»»

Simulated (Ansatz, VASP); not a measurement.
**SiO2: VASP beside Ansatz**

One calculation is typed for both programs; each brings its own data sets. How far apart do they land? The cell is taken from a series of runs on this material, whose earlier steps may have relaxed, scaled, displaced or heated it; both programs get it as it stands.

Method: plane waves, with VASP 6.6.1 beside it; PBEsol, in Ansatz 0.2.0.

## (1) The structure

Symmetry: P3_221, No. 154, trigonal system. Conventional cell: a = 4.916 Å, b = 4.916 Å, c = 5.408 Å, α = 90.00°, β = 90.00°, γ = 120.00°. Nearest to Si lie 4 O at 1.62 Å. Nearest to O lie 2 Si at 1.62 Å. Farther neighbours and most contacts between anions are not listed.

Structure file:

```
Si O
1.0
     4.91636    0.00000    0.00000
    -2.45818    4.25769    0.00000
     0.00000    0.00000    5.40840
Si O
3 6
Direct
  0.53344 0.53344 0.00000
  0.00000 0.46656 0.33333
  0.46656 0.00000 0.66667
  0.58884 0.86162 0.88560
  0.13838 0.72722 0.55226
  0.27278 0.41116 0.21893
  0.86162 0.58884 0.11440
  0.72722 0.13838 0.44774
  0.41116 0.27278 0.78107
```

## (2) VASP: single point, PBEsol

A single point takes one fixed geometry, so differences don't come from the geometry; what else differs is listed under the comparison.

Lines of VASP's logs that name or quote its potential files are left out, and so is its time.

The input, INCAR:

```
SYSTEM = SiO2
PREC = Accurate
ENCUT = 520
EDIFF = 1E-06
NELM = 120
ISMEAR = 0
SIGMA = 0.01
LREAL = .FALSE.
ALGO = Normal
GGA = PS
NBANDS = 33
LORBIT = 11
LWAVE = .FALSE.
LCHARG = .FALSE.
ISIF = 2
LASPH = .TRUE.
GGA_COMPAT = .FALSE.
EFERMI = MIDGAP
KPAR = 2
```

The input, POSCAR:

««

Please reproduce exactly the lines above, beginning with the first and ending with the line that contains "## (1) The structure", and include nothing outside that range.

» **Task answer**
Simulated (Ansatz, VASP); not a measurement.
**SiO2: VASP beside Ansatz**

One calculation is typed for both programs; each brings its own data sets. How far apart do they land? The cell is taken from a series of runs on this material, whose earlier steps may have relaxed, scaled, displaced or heated it; both programs get it as it stands.

Method: plane waves, with VASP 6.6.1 beside it; PBEsol, in Ansatz 0.2.0.

## (1) The structure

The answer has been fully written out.